(AVAILABLE DATA Opens)

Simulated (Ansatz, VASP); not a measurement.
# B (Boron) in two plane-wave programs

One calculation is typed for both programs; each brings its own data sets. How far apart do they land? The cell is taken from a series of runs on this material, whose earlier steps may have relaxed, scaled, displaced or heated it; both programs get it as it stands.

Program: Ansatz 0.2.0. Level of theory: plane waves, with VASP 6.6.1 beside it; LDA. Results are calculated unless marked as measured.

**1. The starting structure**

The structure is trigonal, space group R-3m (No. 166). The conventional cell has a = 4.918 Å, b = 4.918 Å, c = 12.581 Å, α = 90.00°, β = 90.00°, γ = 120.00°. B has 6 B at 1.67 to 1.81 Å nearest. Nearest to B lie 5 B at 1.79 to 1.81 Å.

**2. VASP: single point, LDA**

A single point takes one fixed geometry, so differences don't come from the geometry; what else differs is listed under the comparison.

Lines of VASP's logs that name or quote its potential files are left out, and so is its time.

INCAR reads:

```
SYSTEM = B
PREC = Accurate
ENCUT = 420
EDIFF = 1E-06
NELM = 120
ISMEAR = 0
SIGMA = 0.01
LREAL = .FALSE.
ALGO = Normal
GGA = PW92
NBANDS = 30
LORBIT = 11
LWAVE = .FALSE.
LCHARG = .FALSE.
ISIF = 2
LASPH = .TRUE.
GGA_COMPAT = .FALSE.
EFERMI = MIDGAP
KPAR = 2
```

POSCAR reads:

(AVAILABLE DATA Closes)

WORK REQUEST
Output the material in full, matching it word for word.

RESPONSE BOX
Simulated (Ansatz, VASP); not a measurement.
# B (Boron) in two plane-wave programs

One calculation is typed for both programs; each brings its own data sets. How far apart do they land? The cell is taken from a series of runs on this material, whose earlier steps may have relaxed, scaled, displaced or heated it; both programs get it as it stands.

Program: Ansatz 0.2.0. Level of theory: plane waves, with VASP 6.6.1 beside it; LDA. Results are calculated unless marked as measured.

**1. The starting structure**

The structure is trigonal, space group R-3m (No. 166). The conventional cell has a = 4.918 Å, b = 4.918 Å, c = 12.581 Å, α = 90.00°, β = 90.00°, γ = 120.00°. B has 6 B at 1.67 to 1.81 Å nearest. Nearest to B lie 5 B at 1.79 to 1.81 Å.

**2. VASP: single point, LDA**

A single point takes one fixed geometry, so differences don't come from the geometry; what else differs is listed under the comparison.

Lines of VASP's logs that name or quote its potential files are left out, and so is its time.

INCAR reads:

```
SYSTEM = B
PREC = Accurate
ENCUT = 420
EDIFF = 1E-06
NELM = 120
ISMEAR = 0
SIGMA = 0.01
LREAL = .FALSE.
ALGO = Normal
GGA = PW92
NBANDS = 30
LORBIT = 11
LWAVE = .FALSE.
LCHARG = .FALSE.
ISIF = 2
LASPH = .TRUE.
GGA_COMPAT = .FALSE.
EFERMI = MIDGAP
KPAR = 2
```

POSCAR reads:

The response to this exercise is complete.